**WORK INSTRUCTION**
In the listing below, repeat exactly every line from the first through the line containing "- k-points at the start of the run: 16", with nothing else.

**RECORDS SHOWN**
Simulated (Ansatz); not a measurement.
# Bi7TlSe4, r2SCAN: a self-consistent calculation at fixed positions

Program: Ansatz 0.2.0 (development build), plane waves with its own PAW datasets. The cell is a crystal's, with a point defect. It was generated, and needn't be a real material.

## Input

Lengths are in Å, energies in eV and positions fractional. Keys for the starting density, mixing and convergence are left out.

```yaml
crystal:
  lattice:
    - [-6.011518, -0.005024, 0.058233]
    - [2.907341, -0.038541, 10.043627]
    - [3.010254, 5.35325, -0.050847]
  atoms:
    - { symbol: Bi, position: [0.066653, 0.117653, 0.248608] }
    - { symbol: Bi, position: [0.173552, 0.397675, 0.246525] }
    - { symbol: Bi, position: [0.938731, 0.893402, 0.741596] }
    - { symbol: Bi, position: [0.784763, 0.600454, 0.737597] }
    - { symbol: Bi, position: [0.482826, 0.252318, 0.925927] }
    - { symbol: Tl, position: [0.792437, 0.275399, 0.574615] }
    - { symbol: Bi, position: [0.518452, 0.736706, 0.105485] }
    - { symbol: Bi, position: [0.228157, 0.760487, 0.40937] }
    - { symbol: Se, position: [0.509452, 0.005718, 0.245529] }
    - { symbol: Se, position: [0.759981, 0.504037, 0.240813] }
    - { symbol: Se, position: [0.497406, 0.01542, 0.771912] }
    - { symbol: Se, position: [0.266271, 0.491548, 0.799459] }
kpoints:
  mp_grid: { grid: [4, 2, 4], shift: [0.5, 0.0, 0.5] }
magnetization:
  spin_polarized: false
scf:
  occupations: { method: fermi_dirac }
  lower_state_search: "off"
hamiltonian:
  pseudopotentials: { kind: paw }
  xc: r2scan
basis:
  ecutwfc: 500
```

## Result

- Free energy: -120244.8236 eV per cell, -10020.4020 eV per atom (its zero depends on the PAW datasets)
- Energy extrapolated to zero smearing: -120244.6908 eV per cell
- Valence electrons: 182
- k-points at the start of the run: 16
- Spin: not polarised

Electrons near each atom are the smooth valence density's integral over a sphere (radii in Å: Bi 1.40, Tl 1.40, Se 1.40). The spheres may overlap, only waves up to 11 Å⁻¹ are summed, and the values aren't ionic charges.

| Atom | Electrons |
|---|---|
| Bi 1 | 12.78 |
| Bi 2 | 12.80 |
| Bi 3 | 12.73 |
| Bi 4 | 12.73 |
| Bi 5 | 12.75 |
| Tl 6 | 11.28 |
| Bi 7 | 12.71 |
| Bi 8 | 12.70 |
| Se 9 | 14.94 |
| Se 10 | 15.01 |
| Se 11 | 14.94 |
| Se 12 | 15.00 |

**ANSWER SPACE**
Simulated (Ansatz); not a measurement.
# Bi7TlSe4, r2SCAN: a self-consistent calculation at fixed positions

Program: Ansatz 0.2.0 (development build), plane waves with its own PAW datasets. The cell is a crystal's, with a point defect. It was generated, and needn't be a real material.

## Input

Lengths are in Å, energies in eV and positions fractional. Keys for the starting density, mixing and convergence are left out.

```yaml
crystal:
  lattice:
    - [-6.011518, -0.005024, 0.058233]
    - [2.907341, -0.038541, 10.043627]
    - [3.010254, 5.35325, -0.050847]
  atoms:
    - { symbol: Bi, position: [0.066653, 0.117653, 0.248608] }
    - { symbol: Bi, position: [0.173552, 0.397675, 0.246525] }
    - { symbol: Bi, position: [0.938731, 0.893402, 0.741596] }
    - { symbol: Bi, position: [0.784763, 0.600454, 0.737597] }
    - { symbol: Bi, position: [0.482826, 0.252318, 0.925927] }
    - { symbol: Tl, position: [0.792437, 0.275399, 0.574615] }
    - { symbol: Bi, position: [0.518452, 0.736706, 0.105485] }
    - { symbol: Bi, position: [0.228157, 0.760487, 0.40937] }
    - { symbol: Se, position: [0.509452, 0.005718, 0.245529] }
    - { symbol: Se, position: [0.759981, 0.504037, 0.240813] }
    - { symbol: Se, position: [0.497406, 0.01542, 0.771912] }
    - { symbol: Se, position: [0.266271, 0.491548, 0.799459] }
kpoints:
  mp_grid: { grid: [4, 2, 4], shift: [0.5, 0.0, 0.5] }
magnetization:
  spin_polarized: false
scf:
  occupations: { method: fermi_dirac }
  lower_state_search: "off"
hamiltonian:
  pseudopotentials: { kind: paw }
  xc: r2scan
basis:
  ecutwfc: 500
```

## Result

- Free energy: -120244.8236 eV per cell, -10020.4020 eV per atom (its zero depends on the PAW datasets)
- Energy extrapolated to zero smearing: -120244.6908 eV per cell
- Valence electrons: 182
- k-points at the start of the run: 16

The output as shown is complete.